Work request:
Provide again, from the entries below, every line from the one containing "Relaxed with r²SCAN." through the one containing "Space group P-3m1", exactly as written, and no other line.

________________________
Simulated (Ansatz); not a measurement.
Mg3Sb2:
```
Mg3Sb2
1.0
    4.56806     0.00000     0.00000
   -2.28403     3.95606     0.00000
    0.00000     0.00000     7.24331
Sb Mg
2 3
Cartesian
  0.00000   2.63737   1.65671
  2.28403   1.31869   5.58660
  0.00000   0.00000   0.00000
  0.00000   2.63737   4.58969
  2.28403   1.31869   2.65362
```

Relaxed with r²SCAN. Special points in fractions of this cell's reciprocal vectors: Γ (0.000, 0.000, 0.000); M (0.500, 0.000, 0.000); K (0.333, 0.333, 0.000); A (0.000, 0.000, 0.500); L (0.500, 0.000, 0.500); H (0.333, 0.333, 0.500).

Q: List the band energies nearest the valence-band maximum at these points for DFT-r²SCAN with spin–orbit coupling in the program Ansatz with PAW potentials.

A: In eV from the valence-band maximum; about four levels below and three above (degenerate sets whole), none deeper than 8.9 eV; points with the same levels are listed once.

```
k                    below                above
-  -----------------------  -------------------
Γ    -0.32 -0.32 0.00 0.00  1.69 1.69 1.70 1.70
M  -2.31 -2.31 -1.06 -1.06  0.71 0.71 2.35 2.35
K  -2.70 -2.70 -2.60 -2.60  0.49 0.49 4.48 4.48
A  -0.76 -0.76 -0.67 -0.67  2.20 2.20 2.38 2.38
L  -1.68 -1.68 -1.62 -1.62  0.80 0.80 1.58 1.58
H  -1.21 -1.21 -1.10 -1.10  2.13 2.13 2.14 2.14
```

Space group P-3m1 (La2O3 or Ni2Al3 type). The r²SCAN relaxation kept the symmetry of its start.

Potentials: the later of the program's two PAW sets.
________________________

Expected answer:
Relaxed with r²SCAN. Special points in fractions of this cell's reciprocal vectors: Γ (0.000, 0.000, 0.000); M (0.500, 0.000, 0.000); K (0.333, 0.333, 0.000); A (0.000, 0.000, 0.500); L (0.500, 0.000, 0.500); H (0.333, 0.333, 0.500).

Q: List the band energies nearest the valence-band maximum at these points for DFT-r²SCAN with spin–orbit coupling in the program Ansatz with PAW potentials.

A: In eV from the valence-band maximum; about four levels below and three above (degenerate sets whole), none deeper than 8.9 eV; points with the same levels are listed once.

```
k                    below                above
-  -----------------------  -------------------
Γ    -0.32 -0.32 0.00 0.00  1.69 1.69 1.70 1.70
M  -2.31 -2.31 -1.06 -1.06  0.71 0.71 2.35 2.35
K  -2.70 -2.70 -2.60 -2.60  0.49 0.49 4.48 4.48
A  -0.76 -0.76 -0.67 -0.67  2.20 2.20 2.38 2.38
L  -1.68 -1.68 -1.62 -1.62  0.80 0.80 1.58 1.58
H  -1.21 -1.21 -1.10 -1.10  2.13 2.13 2.14 2.14
```

Space group P-3m1 (La2O3 or Ni2Al3 type). The r²SCAN relaxation kept the symmetry of its start.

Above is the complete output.